+-------+

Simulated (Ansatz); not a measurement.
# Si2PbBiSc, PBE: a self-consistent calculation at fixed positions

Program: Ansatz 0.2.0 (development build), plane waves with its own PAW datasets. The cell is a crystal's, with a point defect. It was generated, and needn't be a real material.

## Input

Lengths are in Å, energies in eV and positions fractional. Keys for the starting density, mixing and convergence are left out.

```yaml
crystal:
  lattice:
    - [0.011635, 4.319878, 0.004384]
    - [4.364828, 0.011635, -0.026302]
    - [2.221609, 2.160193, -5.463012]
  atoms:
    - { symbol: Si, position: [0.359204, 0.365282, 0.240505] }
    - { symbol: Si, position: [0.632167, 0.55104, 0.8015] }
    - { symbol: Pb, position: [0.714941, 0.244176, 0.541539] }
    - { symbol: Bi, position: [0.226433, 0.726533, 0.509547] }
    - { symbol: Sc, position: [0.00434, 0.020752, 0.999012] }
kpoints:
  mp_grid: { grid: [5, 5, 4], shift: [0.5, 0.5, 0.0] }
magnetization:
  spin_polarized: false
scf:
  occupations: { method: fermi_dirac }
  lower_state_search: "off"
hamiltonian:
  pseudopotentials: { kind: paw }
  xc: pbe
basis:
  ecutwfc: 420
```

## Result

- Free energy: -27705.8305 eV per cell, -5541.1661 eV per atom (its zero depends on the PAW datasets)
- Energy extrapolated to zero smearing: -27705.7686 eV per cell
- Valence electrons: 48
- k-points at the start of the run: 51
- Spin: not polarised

+-------+

Transcribe each line of the material without any alteration.

## Expected answer:
Simulated (Ansatz); not a measurement.
# Si2PbBiSc, PBE: a self-consistent calculation at fixed positions

Program: Ansatz 0.2.0 (development build), plane waves with its own PAW datasets. The cell is a crystal's, with a point defect. It was generated, and needn't be a real material.

## Input

Lengths are in Å, energies in eV and positions fractional. Keys for the starting density, mixing and convergence are left out.

```yaml
crystal:
  lattice:
    - [0.011635, 4.319878, 0.004384]
    - [4.364828, 0.011635, -0.026302]
    - [2.221609, 2.160193, -5.463012]
  atoms:
    - { symbol: Si, position: [0.359204, 0.365282, 0.240505] }
    - { symbol: Si, position: [0.632167, 0.55104, 0.8015] }
    - { symbol: Pb, position: [0.714941, 0.244176, 0.541539] }
    - { symbol: Bi, position: [0.226433, 0.726533, 0.509547] }
    - { symbol: Sc, position: [0.00434, 0.020752, 0.999012] }
kpoints:
  mp_grid: { grid: [5, 5, 4], shift: [0.5, 0.5, 0.0] }
magnetization:
  spin_polarized: false
scf:
  occupations: { method: fermi_dirac }
  lower_state_search: "off"
hamiltonian:
  pseudopotentials: { kind: paw }
  xc: pbe
basis:
  ecutwfc: 420
```

## Result

- Free energy: -27705.8305 eV per cell, -5541.1661 eV per atom (its zero depends on the PAW datasets)
- Energy extrapolated to zero smearing: -27705.7686 eV per cell
- Valence electrons: 48
- k-points at the start of the run: 51
- Spin: not polarised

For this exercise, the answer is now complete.